#### [Data provided]

....

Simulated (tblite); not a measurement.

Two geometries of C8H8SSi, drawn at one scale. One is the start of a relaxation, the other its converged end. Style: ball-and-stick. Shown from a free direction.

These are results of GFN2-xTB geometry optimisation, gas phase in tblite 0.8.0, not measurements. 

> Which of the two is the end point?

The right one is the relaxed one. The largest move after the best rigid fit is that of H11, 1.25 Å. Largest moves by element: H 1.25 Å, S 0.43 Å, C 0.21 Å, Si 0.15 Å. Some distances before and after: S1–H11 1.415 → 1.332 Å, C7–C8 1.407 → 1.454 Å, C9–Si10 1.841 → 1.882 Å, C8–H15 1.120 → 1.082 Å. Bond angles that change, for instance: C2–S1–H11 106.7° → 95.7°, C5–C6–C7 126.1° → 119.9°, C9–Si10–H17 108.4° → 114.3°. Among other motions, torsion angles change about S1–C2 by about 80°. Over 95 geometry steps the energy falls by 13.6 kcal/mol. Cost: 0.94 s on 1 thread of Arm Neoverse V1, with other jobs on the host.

....

#### [Brief]
Using the entries shown above, reproduce verbatim the lines from the line bearing "These are results" to the line bearing "the end point?", inclusive.

#### [Response box]
These are results of GFN2-xTB geometry optimisation, gas phase in tblite 0.8.0, not measurements. 

> Which of the two is the end point?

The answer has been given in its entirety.